--- START ---

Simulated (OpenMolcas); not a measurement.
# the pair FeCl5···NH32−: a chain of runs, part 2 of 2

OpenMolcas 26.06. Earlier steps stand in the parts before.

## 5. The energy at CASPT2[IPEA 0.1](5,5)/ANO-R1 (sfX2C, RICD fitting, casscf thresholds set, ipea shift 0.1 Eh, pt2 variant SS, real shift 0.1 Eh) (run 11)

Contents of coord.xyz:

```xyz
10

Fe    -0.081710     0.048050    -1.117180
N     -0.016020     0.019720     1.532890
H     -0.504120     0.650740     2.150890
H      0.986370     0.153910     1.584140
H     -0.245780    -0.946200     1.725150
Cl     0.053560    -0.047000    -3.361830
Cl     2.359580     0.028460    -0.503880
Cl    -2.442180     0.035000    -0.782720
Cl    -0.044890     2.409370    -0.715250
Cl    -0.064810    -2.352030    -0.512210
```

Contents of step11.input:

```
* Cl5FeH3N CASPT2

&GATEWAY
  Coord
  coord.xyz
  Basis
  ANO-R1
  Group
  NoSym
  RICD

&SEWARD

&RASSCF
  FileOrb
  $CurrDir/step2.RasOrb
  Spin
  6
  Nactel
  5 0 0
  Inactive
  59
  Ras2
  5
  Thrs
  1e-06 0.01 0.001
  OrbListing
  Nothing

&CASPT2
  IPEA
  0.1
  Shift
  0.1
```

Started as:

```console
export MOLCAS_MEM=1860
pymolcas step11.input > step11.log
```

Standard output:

--- END ---

* **Brief**:
Every entry is to be repeated exactly as it stands.

* **Exercise answer**:
Simulated (OpenMolcas); not a measurement.
# the pair FeCl5···NH32−: a chain of runs, part 2 of 2

OpenMolcas 26.06. Earlier steps stand in the parts before.

## 5. The energy at CASPT2[IPEA 0.1](5,5)/ANO-R1 (sfX2C, RICD fitting, casscf thresholds set, ipea shift 0.1 Eh, pt2 variant SS, real shift 0.1 Eh) (run 11)

Contents of coord.xyz:

```xyz
10

Fe    -0.081710     0.048050    -1.117180
N     -0.016020     0.019720     1.532890
H     -0.504120     0.650740     2.150890
H      0.986370     0.153910     1.584140
H     -0.245780    -0.946200     1.725150
Cl     0.053560    -0.047000    -3.361830
Cl     2.359580     0.028460    -0.503880
Cl    -2.442180     0.035000    -0.782720
Cl    -0.044890     2.409370    -0.715250
Cl    -0.064810    -2.352030    -0.512210
```

Contents of step11.input:

```
* Cl5FeH3N CASPT2

&GATEWAY
  Coord
  coord.xyz
  Basis
  ANO-R1
  Group
  NoSym
  RICD

&SEWARD

&RASSCF
  FileOrb
  $CurrDir/step2.RasOrb
  Spin
  6
  Nactel
  5 0 0
  Inactive
  59
  Ras2
  5
  Thrs
  1e-06 0.01 0.001
  OrbListing
  Nothing

&CASPT2
  IPEA
  0.1
  Shift
  0.1
```

Started as:

```console
export MOLCAS_MEM=1860
pymolcas step11.input > step11.log
```

Standard output:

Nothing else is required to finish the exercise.